Task item
Please copy the leading lines of the entries below exactly, concluding with the line in which "Left contact: ohmic." occurs.

=== Section Start ===

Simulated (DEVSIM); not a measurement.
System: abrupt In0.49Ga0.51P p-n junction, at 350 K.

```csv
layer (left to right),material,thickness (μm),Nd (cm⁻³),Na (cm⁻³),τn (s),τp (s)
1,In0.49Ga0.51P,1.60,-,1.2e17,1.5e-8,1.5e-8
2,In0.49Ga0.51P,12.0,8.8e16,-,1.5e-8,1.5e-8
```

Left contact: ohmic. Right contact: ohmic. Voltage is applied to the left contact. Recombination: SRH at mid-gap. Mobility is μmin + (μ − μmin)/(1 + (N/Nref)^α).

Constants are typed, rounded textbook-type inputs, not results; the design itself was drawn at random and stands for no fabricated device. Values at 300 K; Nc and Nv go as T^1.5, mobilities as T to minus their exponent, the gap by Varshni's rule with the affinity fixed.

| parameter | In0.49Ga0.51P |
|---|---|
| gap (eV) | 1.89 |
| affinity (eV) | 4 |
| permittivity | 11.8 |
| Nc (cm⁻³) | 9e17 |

=== Section End ===

Solution
Simulated (DEVSIM); not a measurement.
System: abrupt In0.49Ga0.51P p-n junction, at 350 K.

```csv
layer (left to right),material,thickness (μm),Nd (cm⁻³),Na (cm⁻³),τn (s),τp (s)
1,In0.49Ga0.51P,1.60,-,1.2e17,1.5e-8,1.5e-8
2,In0.49Ga0.51P,12.0,8.8e16,-,1.5e-8,1.5e-8
```

Left contact: ohmic. Right contact: ohmic. Voltage is applied to the left contact. Recombination: SRH at mid-gap. Mobility is μmin + (μ − μmin)/(1 + (N/Nref)^α).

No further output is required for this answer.